▶ **Supplied entries**:
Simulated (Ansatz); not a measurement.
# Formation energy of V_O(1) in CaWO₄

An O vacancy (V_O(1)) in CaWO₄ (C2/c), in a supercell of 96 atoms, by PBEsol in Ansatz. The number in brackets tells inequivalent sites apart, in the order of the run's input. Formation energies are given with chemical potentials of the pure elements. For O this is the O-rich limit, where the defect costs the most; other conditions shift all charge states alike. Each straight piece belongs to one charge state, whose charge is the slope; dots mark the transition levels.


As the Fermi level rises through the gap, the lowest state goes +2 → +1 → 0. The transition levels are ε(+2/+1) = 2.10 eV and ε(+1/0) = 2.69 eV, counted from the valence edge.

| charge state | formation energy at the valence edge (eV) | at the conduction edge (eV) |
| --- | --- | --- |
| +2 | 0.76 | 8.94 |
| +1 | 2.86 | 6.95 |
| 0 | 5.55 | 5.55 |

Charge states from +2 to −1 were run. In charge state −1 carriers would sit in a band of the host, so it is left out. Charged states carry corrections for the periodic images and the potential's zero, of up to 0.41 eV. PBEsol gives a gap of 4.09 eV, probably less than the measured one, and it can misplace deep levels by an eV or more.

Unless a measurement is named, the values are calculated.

▶ **Requirement**: The lines needed are the ones from the first line of the entries through the line that contains "# Formation energy of V_O(1) in CaWO₄", given again without any change.

▶ **Result**:
Simulated (Ansatz); not a measurement.
# Formation energy of V_O(1) in CaWO₄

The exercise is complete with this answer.